_Work instruction_
What you return must match the records word for word.

_Supplied data_
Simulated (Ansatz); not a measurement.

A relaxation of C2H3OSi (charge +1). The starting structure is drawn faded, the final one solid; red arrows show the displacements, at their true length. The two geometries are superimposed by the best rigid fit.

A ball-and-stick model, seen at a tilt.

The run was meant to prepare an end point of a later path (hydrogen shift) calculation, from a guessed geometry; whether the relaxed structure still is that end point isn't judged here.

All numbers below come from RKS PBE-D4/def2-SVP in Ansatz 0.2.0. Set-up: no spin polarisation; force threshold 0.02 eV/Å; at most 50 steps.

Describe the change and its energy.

_Exercise result_
Simulated (Ansatz); not a measurement.

A relaxation of C2H3OSi (charge +1). The starting structure is drawn faded, the final one solid; red arrows show the displacements, at their true length. The two geometries are superimposed by the best rigid fit.

A ball-and-stick model, seen at a tilt.

The run was meant to prepare an end point of a later path (hydrogen shift) calculation, from a guessed geometry; whether the relaxed structure still is that end point isn't judged here.

All numbers below come from RKS PBE-D4/def2-SVP in Ansatz 0.2.0. Set-up: no spin polarisation; force threshold 0.02 eV/Å; at most 50 steps.

Describe the change and its energy.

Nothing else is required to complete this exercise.